■ RECORDS SUPPLIED:
====================
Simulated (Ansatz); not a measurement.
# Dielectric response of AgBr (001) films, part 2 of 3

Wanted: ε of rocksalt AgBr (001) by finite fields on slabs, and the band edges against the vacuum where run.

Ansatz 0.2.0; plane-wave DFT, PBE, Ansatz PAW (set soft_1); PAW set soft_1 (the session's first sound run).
====================

■ TASK ITEM: Extract each record, keeping it identical to the original.

■ WRITTEN SOLUTION:
Simulated (Ansatz); not a measurement.
# Dielectric response of AgBr (001) films, part 2 of 3

Wanted: ε of rocksalt AgBr (001) by finite fields on slabs, and the band edges against the vacuum where run.

Ansatz 0.2.0; plane-wave DFT, PBE, Ansatz PAW (set soft_1); PAW set soft_1 (the session's first sound run).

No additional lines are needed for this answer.